## [Extracted entries]
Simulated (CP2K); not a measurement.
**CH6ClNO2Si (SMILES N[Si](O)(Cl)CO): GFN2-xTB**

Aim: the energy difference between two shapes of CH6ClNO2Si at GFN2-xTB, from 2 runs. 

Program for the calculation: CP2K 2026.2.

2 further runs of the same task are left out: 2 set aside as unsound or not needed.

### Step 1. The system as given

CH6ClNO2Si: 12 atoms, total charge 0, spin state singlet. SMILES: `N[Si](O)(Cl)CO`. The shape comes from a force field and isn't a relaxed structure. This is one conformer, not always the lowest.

## [Work order]
Exactly as written, return every line of the material.

## [Response area]
Simulated (CP2K); not a measurement.
**CH6ClNO2Si (SMILES N[Si](O)(Cl)CO): GFN2-xTB**

Aim: the energy difference between two shapes of CH6ClNO2Si at GFN2-xTB, from 2 runs. 

Program for the calculation: CP2K 2026.2.

2 further runs of the same task are left out: 2 set aside as unsound or not needed.

### Step 1. The system as given

CH6ClNO2Si: 12 atoms, total charge 0, spin state singlet. SMILES: `N[Si](O)(Cl)CO`. The shape comes from a force field and isn't a relaxed structure. This is one conformer, not always the lowest.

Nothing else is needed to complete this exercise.